Assigned task - In the records that follow, find the line with "No spin polarisation."; from there, retype every line exactly through the line with "A: (2.8, -2.6, 5.7, -2.9, 3.6, 1.9) GPa.", which also belongs to the answer.

Information provided -
/---
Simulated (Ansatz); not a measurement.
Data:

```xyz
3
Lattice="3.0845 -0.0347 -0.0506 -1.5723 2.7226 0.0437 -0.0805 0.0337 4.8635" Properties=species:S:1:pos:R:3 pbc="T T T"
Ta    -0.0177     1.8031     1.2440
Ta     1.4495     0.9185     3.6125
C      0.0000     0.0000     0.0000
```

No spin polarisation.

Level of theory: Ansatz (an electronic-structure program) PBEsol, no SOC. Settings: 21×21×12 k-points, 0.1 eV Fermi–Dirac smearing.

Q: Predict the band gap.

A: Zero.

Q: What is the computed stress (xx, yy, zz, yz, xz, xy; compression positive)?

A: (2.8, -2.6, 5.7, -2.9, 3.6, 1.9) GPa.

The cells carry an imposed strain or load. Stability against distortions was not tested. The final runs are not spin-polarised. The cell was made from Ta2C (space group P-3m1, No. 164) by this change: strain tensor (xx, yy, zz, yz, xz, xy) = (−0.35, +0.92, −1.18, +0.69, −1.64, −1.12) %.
\---

Your solution -
No spin polarisation.

Level of theory: Ansatz (an electronic-structure program) PBEsol, no SOC. Settings: 21×21×12 k-points, 0.1 eV Fermi–Dirac smearing.

Q: Predict the band gap.

A: Zero.

Q: What is the computed stress (xx, yy, zz, yz, xz, xy; compression positive)?

A: (2.8, -2.6, 5.7, -2.9, 3.6, 1.9) GPa.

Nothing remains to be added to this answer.